- Work request -
From the listing below, set down exactly the lines between the one holding "Consider BN in" and the one holding "1.565 Å | [?] |", inclusive. No other line is wanted.

(Available data)

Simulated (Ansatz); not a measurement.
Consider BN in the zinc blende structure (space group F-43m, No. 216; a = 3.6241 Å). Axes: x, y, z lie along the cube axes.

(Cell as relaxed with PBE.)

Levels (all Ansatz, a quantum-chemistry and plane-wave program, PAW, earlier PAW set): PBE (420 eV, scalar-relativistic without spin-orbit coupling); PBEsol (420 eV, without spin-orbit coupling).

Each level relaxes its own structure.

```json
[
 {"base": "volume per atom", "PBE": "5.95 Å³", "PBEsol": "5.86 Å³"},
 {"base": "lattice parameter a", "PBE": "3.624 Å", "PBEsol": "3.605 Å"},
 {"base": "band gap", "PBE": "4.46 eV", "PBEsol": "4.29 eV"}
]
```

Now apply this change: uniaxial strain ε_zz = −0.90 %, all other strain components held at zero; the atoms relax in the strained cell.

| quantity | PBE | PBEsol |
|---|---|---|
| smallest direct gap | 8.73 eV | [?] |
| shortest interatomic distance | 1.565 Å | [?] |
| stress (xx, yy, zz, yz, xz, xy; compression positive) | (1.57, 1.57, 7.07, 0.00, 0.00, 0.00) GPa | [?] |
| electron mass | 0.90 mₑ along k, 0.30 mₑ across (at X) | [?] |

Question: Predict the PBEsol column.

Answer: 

(End Available data)

- Written response -
Consider BN in the zinc blende structure (space group F-43m, No. 216; a = 3.6241 Å). Axes: x, y, z lie along the cube axes.

(Cell as relaxed with PBE.)

Levels (all Ansatz, a quantum-chemistry and plane-wave program, PAW, earlier PAW set): PBE (420 eV, scalar-relativistic without spin-orbit coupling); PBEsol (420 eV, without spin-orbit coupling).

Each level relaxes its own structure.

```json
[
 {"base": "volume per atom", "PBE": "5.95 Å³", "PBEsol": "5.86 Å³"},
 {"base": "lattice parameter a", "PBE": "3.624 Å", "PBEsol": "3.605 Å"},
 {"base": "band gap", "PBE": "4.46 eV", "PBEsol": "4.29 eV"}
]
```

Now apply this change: uniaxial strain ε_zz = −0.90 %, all other strain components held at zero; the atoms relax in the strained cell.

| quantity | PBE | PBEsol |
|---|---|---|
| smallest direct gap | 8.73 eV | [?] |
| shortest interatomic distance | 1.565 Å | [?] |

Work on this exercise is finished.